= INFORMATION SUPPLIED =
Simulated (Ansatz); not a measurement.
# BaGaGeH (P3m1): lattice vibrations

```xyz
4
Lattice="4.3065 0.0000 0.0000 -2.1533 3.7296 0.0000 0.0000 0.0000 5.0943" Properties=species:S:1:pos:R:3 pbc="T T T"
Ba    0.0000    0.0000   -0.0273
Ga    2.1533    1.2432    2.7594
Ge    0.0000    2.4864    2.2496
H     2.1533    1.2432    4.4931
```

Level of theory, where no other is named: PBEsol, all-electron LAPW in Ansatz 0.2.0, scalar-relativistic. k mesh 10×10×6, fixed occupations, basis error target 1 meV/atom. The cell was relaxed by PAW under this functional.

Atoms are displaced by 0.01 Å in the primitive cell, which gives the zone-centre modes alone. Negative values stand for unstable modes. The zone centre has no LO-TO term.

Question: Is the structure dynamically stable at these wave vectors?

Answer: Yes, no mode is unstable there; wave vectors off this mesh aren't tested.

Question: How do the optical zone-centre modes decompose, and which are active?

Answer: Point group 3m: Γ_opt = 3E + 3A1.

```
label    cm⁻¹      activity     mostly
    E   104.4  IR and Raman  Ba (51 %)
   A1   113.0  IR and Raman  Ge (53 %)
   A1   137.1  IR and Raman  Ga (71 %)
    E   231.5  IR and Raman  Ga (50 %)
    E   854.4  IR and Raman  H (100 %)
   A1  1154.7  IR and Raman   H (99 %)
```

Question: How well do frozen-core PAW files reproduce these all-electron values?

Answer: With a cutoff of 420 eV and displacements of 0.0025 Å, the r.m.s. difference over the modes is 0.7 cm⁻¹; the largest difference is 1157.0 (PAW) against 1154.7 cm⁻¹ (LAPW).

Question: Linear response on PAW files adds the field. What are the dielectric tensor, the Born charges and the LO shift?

= ASSIGNMENT =
Reproduce exactly every line that sits between the start of the entries and the line bearing "Question: How do", counting both of those lines.

= WRITTEN RESPONSE =
Simulated (Ansatz); not a measurement.
# BaGaGeH (P3m1): lattice vibrations

```xyz
4
Lattice="4.3065 0.0000 0.0000 -2.1533 3.7296 0.0000 0.0000 0.0000 5.0943" Properties=species:S:1:pos:R:3 pbc="T T T"
Ba    0.0000    0.0000   -0.0273
Ga    2.1533    1.2432    2.7594
Ge    0.0000    2.4864    2.2496
H     2.1533    1.2432    4.4931
```

Level of theory, where no other is named: PBEsol, all-electron LAPW in Ansatz 0.2.0, scalar-relativistic. k mesh 10×10×6, fixed occupations, basis error target 1 meV/atom. The cell was relaxed by PAW under this functional.

Atoms are displaced by 0.01 Å in the primitive cell, which gives the zone-centre modes alone. Negative values stand for unstable modes. The zone centre has no LO-TO term.

Question: Is the structure dynamically stable at these wave vectors?

Answer: Yes, no mode is unstable there; wave vectors off this mesh aren't tested.

Question: How do the optical zone-centre modes decompose, and which are active?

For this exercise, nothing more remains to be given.